*Assigned task*. Repeat every entry, word for word, leaving no line out.

*Data to examine*.
-*-*-
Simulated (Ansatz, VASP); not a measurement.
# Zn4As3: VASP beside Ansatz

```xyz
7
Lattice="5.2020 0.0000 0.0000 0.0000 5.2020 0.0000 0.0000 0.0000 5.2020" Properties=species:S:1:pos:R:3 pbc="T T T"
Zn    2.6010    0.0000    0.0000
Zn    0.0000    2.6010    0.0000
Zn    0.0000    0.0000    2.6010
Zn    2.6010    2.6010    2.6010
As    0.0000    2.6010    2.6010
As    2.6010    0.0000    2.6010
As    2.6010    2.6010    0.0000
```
-*-*-

*Written solution*.
Simulated (Ansatz, VASP); not a measurement.
# Zn4As3: VASP beside Ansatz

```xyz
7
Lattice="5.2020 0.0000 0.0000 0.0000 5.2020 0.0000 0.0000 0.0000 5.2020" Properties=species:S:1:pos:R:3 pbc="T T T"
Zn    2.6010    0.0000    0.0000
Zn    0.0000    2.6010    0.0000
Zn    0.0000    0.0000    2.6010
Zn    2.6010    2.6010    2.6010
As    0.0000    2.6010    2.6010
As    2.6010    0.0000    2.6010
As    2.6010    2.6010    0.0000
```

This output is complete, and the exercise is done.